### Action item
Return the listing in full, word for word.

• • •

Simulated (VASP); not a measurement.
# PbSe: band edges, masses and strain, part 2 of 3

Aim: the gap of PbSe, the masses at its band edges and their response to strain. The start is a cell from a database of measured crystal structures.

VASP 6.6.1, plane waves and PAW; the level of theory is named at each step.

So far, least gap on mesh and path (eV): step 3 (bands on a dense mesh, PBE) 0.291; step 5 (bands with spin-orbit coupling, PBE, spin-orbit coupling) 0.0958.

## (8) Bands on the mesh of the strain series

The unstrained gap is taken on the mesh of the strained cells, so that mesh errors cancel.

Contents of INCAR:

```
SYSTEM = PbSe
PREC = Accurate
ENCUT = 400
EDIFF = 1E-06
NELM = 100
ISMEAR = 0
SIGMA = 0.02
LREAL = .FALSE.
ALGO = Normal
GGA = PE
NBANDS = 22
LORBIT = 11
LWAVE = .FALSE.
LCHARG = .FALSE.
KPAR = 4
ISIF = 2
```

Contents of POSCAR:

• • •

### Written solution
Simulated (VASP); not a measurement.
# PbSe: band edges, masses and strain, part 2 of 3

Aim: the gap of PbSe, the masses at its band edges and their response to strain. The start is a cell from a database of measured crystal structures.

VASP 6.6.1, plane waves and PAW; the level of theory is named at each step.

So far, least gap on mesh and path (eV): step 3 (bands on a dense mesh, PBE) 0.291; step 5 (bands with spin-orbit coupling, PBE, spin-orbit coupling) 0.0958.

## (8) Bands on the mesh of the strain series

The unstrained gap is taken on the mesh of the strained cells, so that mesh errors cancel.

Contents of INCAR:

```
SYSTEM = PbSe
PREC = Accurate
ENCUT = 400
EDIFF = 1E-06
NELM = 100
ISMEAR = 0
SIGMA = 0.02
LREAL = .FALSE.
ALGO = Normal
GGA = PE
NBANDS = 22
LORBIT = 11
LWAVE = .FALSE.
LCHARG = .FALSE.
KPAR = 4
ISIF = 2
```

Contents of POSCAR:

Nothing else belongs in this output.